==== Dataset excerpts ====

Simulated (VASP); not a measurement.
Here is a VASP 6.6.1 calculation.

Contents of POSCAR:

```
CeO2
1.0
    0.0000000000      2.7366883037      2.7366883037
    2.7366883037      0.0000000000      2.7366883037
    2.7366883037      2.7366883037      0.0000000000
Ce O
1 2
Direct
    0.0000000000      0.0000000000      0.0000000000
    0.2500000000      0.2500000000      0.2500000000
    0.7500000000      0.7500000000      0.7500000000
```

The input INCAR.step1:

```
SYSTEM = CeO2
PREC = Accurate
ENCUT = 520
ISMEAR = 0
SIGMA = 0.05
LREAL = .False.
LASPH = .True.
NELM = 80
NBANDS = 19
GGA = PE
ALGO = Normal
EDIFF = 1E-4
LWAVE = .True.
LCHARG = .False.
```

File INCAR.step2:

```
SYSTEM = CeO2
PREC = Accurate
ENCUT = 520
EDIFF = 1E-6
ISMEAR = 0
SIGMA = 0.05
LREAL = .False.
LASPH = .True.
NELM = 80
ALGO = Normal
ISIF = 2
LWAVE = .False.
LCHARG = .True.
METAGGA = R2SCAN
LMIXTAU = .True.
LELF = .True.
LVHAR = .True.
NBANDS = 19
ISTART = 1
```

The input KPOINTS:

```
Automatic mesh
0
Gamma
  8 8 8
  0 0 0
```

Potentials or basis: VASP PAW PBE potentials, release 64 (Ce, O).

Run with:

====

Work request ->
Word for word, write out every record.

Response area ->
Simulated (VASP); not a measurement.
Here is a VASP 6.6.1 calculation.

Contents of POSCAR:

```
CeO2
1.0
    0.0000000000      2.7366883037      2.7366883037
    2.7366883037      0.0000000000      2.7366883037
    2.7366883037      2.7366883037      0.0000000000
Ce O
1 2
Direct
    0.0000000000      0.0000000000      0.0000000000
    0.2500000000      0.2500000000      0.2500000000
    0.7500000000      0.7500000000      0.7500000000
```

The input INCAR.step1:

```
SYSTEM = CeO2
PREC = Accurate
ENCUT = 520
ISMEAR = 0
SIGMA = 0.05
LREAL = .False.
LASPH = .True.
NELM = 80
NBANDS = 19
GGA = PE
ALGO = Normal
EDIFF = 1E-4
LWAVE = .True.
LCHARG = .False.
```

File INCAR.step2:

```
SYSTEM = CeO2
PREC = Accurate
ENCUT = 520
EDIFF = 1E-6
ISMEAR = 0
SIGMA = 0.05
LREAL = .False.
LASPH = .True.
NELM = 80
ALGO = Normal
ISIF = 2
LWAVE = .False.
LCHARG = .True.
METAGGA = R2SCAN
LMIXTAU = .True.
LELF = .True.
LVHAR = .True.
NBANDS = 19
ISTART = 1
```

The input KPOINTS:

```
Automatic mesh
0
Gamma
  8 8 8
  0 0 0
```

Potentials or basis: VASP PAW PBE potentials, release 64 (Ce, O).

Run with:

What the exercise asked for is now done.